· · · ·

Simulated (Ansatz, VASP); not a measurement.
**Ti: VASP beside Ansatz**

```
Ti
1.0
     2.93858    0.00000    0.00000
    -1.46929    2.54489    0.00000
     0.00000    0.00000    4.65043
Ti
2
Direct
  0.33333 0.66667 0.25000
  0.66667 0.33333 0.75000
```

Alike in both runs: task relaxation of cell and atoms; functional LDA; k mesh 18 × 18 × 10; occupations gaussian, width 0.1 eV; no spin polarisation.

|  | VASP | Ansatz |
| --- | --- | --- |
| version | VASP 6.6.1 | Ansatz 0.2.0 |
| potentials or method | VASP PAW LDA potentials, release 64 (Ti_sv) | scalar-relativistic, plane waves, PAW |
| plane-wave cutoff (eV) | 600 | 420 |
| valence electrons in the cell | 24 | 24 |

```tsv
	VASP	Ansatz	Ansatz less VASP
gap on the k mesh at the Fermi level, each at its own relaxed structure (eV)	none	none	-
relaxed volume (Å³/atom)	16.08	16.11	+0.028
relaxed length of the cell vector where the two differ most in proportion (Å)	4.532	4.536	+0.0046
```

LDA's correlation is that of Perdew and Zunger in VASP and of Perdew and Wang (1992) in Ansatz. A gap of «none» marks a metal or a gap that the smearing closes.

· · · ·

▶ Work item
Set down exactly the lines that begin the records and continue through the line bearing "600 | 420 |"; include both ends.

▶ Task result
Simulated (Ansatz, VASP); not a measurement.
**Ti: VASP beside Ansatz**

```
Ti
1.0
     2.93858    0.00000    0.00000
    -1.46929    2.54489    0.00000
     0.00000    0.00000    4.65043
Ti
2
Direct
  0.33333 0.66667 0.25000
  0.66667 0.33333 0.75000
```

Alike in both runs: task relaxation of cell and atoms; functional LDA; k mesh 18 × 18 × 10; occupations gaussian, width 0.1 eV; no spin polarisation.

|  | VASP | Ansatz |
| --- | --- | --- |
| version | VASP 6.6.1 | Ansatz 0.2.0 |
| potentials or method | VASP PAW LDA potentials, release 64 (Ti_sv) | scalar-relativistic, plane waves, PAW |
| plane-wave cutoff (eV) | 600 | 420 |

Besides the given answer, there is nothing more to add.